########

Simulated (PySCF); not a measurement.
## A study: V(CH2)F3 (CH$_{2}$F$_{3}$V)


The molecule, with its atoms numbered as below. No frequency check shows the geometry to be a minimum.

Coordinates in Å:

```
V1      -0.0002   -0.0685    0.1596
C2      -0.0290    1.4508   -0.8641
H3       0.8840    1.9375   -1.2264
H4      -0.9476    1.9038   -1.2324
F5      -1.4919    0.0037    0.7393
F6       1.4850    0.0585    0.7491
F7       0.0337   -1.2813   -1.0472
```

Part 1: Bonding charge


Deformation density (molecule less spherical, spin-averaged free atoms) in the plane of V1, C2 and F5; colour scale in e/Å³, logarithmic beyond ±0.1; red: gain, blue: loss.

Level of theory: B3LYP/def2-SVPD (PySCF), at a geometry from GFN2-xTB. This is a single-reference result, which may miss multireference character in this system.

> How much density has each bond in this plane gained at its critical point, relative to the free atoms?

########

▶ **WORK ITEM**:
Every line of the material above should be transcribed as it stands.

▶ **TASK OUTPUT**:
Simulated (PySCF); not a measurement.
## A study: V(CH2)F3 (CH$_{2}$F$_{3}$V)


The molecule, with its atoms numbered as below. No frequency check shows the geometry to be a minimum.

Coordinates in Å:

```
V1      -0.0002   -0.0685    0.1596
C2      -0.0290    1.4508   -0.8641
H3       0.8840    1.9375   -1.2264
H4      -0.9476    1.9038   -1.2324
F5      -1.4919    0.0037    0.7393
F6       1.4850    0.0585    0.7491
F7       0.0337   -1.2813   -1.0472
```

Part 1: Bonding charge


Deformation density (molecule less spherical, spin-averaged free atoms) in the plane of V1, C2 and F5; colour scale in e/Å³, logarithmic beyond ±0.1; red: gain, blue: loss.

Level of theory: B3LYP/def2-SVPD (PySCF), at a geometry from GFN2-xTB. This is a single-reference result, which may miss multireference character in this system.

> How much density has each bond in this plane gained at its critical point, relative to the free atoms?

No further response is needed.